• [ASSIGNED TASK]
For the listing that follows, give again exactly the lines from the one with "- Valence electrons: 132" to the one with "- k-points at the start of the run: 5", including both.

─── RAW DATA ───

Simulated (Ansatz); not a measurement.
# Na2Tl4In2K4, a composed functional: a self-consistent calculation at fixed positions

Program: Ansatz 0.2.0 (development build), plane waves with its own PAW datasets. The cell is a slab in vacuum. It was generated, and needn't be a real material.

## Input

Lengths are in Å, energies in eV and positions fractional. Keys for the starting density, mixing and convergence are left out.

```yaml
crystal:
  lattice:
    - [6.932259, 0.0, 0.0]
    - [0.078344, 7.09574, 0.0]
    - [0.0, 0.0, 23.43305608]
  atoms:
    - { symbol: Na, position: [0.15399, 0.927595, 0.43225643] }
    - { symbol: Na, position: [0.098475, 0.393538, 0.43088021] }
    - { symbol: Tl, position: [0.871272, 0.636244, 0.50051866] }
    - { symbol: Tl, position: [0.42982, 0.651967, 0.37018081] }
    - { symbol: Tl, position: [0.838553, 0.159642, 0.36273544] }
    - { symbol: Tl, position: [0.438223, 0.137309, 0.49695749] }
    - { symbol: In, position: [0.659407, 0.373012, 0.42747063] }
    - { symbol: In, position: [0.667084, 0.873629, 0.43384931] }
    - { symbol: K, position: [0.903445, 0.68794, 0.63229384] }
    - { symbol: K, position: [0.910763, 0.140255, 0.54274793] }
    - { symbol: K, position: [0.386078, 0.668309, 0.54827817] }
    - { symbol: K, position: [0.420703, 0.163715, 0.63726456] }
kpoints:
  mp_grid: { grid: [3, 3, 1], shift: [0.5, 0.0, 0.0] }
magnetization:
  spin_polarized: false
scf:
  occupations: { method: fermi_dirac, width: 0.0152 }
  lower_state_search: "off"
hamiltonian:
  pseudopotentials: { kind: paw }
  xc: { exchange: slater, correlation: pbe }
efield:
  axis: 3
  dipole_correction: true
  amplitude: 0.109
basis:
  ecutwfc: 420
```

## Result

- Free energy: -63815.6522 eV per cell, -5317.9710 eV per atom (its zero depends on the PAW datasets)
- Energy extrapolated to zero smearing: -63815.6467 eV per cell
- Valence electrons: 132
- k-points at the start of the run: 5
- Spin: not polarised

───

• [RESPONSE BOX]
- Valence electrons: 132
- k-points at the start of the run: 5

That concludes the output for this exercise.